_WORK REQUEST:_ Copy word for word, please, the lines of the entries below running from the one containing "Answer: A minimum: no" to the one containing "Question: How many vibrational", both ends included.

▼
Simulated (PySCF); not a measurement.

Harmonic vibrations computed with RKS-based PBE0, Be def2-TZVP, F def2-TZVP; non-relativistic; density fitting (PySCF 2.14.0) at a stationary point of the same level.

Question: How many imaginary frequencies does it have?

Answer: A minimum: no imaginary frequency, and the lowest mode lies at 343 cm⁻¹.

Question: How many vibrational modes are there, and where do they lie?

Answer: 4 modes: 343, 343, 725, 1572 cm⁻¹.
▲

_WRITTEN SOLUTION:_
Answer: A minimum: no imaginary frequency, and the lowest mode lies at 343 cm⁻¹.

Question: How many vibrational modes are there, and where do they lie?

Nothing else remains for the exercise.